= Work instruction =
Each record is to be reproduced verbatim.

= Provided records =
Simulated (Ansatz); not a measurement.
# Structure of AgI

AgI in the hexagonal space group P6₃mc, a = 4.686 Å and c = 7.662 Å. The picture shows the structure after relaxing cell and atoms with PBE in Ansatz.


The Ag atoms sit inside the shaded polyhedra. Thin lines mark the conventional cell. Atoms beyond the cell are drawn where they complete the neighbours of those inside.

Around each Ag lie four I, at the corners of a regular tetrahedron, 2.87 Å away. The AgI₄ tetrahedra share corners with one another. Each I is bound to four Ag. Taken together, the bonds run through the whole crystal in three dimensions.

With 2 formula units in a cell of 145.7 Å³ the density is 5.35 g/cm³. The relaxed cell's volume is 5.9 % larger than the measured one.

= Your response =
Simulated (Ansatz); not a measurement.
# Structure of AgI

AgI in the hexagonal space group P6₃mc, a = 4.686 Å and c = 7.662 Å. The picture shows the structure after relaxing cell and atoms with PBE in Ansatz.


The Ag atoms sit inside the shaded polyhedra. Thin lines mark the conventional cell. Atoms beyond the cell are drawn where they complete the neighbours of those inside.

Around each Ag lie four I, at the corners of a regular tetrahedron, 2.87 Å away. The AgI₄ tetrahedra share corners with one another. Each I is bound to four Ag. Taken together, the bonds run through the whole crystal in three dimensions.

With 2 formula units in a cell of 145.7 Å³ the density is 5.35 g/cm³. The relaxed cell's volume is 5.9 % larger than the measured one.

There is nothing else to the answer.